# Data provided
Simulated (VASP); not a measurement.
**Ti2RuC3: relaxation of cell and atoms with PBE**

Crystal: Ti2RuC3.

# Work order
Output the full listing exactly, please.

# Written answer
Simulated (VASP); not a measurement.
**Ti2RuC3: relaxation of cell and atoms with PBE**

Crystal: Ti2RuC3.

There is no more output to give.